★ ★ ★ ★

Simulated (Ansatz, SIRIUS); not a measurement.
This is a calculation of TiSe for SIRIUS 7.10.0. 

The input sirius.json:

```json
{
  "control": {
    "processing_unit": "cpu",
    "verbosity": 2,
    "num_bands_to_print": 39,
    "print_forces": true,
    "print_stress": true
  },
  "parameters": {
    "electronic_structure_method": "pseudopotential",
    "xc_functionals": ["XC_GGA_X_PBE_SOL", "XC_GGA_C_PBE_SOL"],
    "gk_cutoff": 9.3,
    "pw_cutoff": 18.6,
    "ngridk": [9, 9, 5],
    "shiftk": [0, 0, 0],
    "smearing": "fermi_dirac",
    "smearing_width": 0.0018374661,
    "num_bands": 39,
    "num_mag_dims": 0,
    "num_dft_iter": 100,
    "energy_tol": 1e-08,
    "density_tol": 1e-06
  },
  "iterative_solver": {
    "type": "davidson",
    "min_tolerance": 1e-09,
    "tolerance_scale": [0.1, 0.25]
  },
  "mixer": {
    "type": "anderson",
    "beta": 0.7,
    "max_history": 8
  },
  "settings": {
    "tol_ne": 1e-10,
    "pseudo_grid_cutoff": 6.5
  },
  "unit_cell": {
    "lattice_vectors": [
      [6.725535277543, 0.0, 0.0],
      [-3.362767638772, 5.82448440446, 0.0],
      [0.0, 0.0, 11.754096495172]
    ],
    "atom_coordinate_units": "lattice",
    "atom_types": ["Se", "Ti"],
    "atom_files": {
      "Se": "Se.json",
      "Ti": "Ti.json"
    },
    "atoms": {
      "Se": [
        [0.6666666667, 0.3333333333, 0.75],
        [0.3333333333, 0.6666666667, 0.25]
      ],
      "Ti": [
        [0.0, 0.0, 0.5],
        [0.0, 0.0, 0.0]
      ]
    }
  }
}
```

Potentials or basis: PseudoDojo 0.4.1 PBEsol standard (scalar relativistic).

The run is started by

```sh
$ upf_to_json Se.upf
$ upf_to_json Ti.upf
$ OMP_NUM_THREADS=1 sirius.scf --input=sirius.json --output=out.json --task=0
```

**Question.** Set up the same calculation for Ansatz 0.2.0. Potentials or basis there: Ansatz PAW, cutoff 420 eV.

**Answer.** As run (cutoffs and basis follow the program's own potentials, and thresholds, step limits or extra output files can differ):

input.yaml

★ ★ ★ ★

## Brief
What you give back should be exactly the lines of the data above from the line with "The run is started by" through the line with "cutoff 420 eV.", both of those included, and nothing more.

## Result
The run is started by

```sh
$ upf_to_json Se.upf
$ upf_to_json Ti.upf
$ OMP_NUM_THREADS=1 sirius.scf --input=sirius.json --output=out.json --task=0
```

**Question.** Set up the same calculation for Ansatz 0.2.0. Potentials or basis there: Ansatz PAW, cutoff 420 eV.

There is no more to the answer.